Assigned task: The answer consists solely of the listing's lines from the first through the line containing "Q: How long", each reproduced exactly.

Entries shown:
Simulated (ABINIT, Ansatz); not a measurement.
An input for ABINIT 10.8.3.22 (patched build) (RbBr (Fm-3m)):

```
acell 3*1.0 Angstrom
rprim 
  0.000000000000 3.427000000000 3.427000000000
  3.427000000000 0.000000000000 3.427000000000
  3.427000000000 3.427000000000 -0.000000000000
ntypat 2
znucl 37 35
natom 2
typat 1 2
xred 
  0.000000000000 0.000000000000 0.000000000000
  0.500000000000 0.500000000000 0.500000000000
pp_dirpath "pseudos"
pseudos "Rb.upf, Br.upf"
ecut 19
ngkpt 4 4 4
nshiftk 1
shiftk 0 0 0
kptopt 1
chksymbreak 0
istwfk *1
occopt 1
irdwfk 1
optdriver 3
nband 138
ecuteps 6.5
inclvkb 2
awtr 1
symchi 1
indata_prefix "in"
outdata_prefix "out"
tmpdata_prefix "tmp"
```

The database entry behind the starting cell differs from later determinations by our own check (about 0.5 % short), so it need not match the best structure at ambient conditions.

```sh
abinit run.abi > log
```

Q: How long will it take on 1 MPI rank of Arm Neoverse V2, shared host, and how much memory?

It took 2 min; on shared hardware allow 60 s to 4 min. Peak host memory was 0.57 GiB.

Exercise solution:
Simulated (ABINIT, Ansatz); not a measurement.
An input for ABINIT 10.8.3.22 (patched build) (RbBr (Fm-3m)):

```
acell 3*1.0 Angstrom
rprim 
  0.000000000000 3.427000000000 3.427000000000
  3.427000000000 0.000000000000 3.427000000000
  3.427000000000 3.427000000000 -0.000000000000
ntypat 2
znucl 37 35
natom 2
typat 1 2
xred 
  0.000000000000 0.000000000000 0.000000000000
  0.500000000000 0.500000000000 0.500000000000
pp_dirpath "pseudos"
pseudos "Rb.upf, Br.upf"
ecut 19
ngkpt 4 4 4
nshiftk 1
shiftk 0 0 0
kptopt 1
chksymbreak 0
istwfk *1
occopt 1
irdwfk 1
optdriver 3
nband 138
ecuteps 6.5
inclvkb 2
awtr 1
symchi 1
indata_prefix "in"
outdata_prefix "out"
tmpdata_prefix "tmp"
```

The database entry behind the starting cell differs from later determinations by our own check (about 0.5 % short), so it need not match the best structure at ambient conditions.

```sh
abinit run.abi > log
```

Q: How long will it take on 1 MPI rank of Arm Neoverse V2, shared host, and how much memory?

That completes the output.